- _Work order_:
Reproduce the records that follow exactly as they are written.

- _Given entries_:
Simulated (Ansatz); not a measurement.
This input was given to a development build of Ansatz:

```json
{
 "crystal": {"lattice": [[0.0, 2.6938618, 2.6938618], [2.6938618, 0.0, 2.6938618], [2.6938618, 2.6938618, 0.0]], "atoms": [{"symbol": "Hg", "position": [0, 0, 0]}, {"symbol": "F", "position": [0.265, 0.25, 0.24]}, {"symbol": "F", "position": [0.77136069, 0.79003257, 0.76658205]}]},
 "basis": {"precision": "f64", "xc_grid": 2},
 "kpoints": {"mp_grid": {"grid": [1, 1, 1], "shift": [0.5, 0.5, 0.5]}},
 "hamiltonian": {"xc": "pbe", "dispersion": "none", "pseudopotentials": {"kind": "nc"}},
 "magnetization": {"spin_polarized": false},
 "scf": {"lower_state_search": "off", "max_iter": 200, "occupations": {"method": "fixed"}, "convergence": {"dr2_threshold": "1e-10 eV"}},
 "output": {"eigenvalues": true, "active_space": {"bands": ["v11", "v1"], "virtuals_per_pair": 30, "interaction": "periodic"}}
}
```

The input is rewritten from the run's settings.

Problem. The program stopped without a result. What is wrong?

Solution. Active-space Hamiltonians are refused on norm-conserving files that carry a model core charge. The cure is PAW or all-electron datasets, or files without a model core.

- _Answer section_:
Simulated (Ansatz); not a measurement.
This input was given to a development build of Ansatz:

```json
{
 "crystal": {"lattice": [[0.0, 2.6938618, 2.6938618], [2.6938618, 0.0, 2.6938618], [2.6938618, 2.6938618, 0.0]], "atoms": [{"symbol": "Hg", "position": [0, 0, 0]}, {"symbol": "F", "position": [0.265, 0.25, 0.24]}, {"symbol": "F", "position": [0.77136069, 0.79003257, 0.76658205]}]},
 "basis": {"precision": "f64", "xc_grid": 2},
 "kpoints": {"mp_grid": {"grid": [1, 1, 1], "shift": [0.5, 0.5, 0.5]}},
 "hamiltonian": {"xc": "pbe", "dispersion": "none", "pseudopotentials": {"kind": "nc"}},
 "magnetization": {"spin_polarized": false},
 "scf": {"lower_state_search": "off", "max_iter": 200, "occupations": {"method": "fixed"}, "convergence": {"dr2_threshold": "1e-10 eV"}},
 "output": {"eigenvalues": true, "active_space": {"bands": ["v11", "v1"], "virtuals_per_pair": 30, "interaction": "periodic"}}
}
```

The input is rewritten from the run's settings.

Problem. The program stopped without a result. What is wrong?

Solution. Active-space Hamiltonians are refused on norm-conserving files that carry a model core charge. The cure is PAW or all-electron datasets, or files without a model core.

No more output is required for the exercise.